Please write out the listing below again in its exact form.

::: EXTRACTED DATA

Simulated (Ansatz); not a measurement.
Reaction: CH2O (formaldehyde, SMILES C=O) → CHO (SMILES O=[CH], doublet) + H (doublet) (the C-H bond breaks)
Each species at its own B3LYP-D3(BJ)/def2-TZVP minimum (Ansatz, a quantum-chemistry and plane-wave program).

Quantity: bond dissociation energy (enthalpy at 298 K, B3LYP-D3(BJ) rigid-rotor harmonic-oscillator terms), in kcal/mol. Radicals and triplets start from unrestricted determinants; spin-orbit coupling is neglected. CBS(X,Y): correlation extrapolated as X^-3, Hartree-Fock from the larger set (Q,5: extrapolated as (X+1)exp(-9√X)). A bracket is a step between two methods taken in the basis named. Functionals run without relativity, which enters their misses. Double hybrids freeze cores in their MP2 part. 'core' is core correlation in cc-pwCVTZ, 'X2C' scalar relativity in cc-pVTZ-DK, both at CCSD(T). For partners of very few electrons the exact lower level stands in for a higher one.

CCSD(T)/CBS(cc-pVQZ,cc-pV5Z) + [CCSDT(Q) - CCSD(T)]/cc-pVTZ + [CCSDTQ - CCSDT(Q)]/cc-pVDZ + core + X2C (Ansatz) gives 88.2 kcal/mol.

::::::

> _RESPONSE_
Simulated (Ansatz); not a measurement.
Reaction: CH2O (formaldehyde, SMILES C=O) → CHO (SMILES O=[CH], doublet) + H (doublet) (the C-H bond breaks)
Each species at its own B3LYP-D3(BJ)/def2-TZVP minimum (Ansatz, a quantum-chemistry and plane-wave program).

Quantity: bond dissociation energy (enthalpy at 298 K, B3LYP-D3(BJ) rigid-rotor harmonic-oscillator terms), in kcal/mol. Radicals and triplets start from unrestricted determinants; spin-orbit coupling is neglected. CBS(X,Y): correlation extrapolated as X^-3, Hartree-Fock from the larger set (Q,5: extrapolated as (X+1)exp(-9√X)). A bracket is a step between two methods taken in the basis named. Functionals run without relativity, which enters their misses. Double hybrids freeze cores in their MP2 part. 'core' is core correlation in cc-pwCVTZ, 'X2C' scalar relativity in cc-pVTZ-DK, both at CCSD(T). For partners of very few electrons the exact lower level stands in for a higher one.

CCSD(T)/CBS(cc-pVQZ,cc-pV5Z) + [CCSDT(Q) - CCSD(T)]/cc-pVTZ + [CCSDTQ - CCSDT(Q)]/cc-pVDZ + core + X2C (Ansatz) gives 88.2 kcal/mol.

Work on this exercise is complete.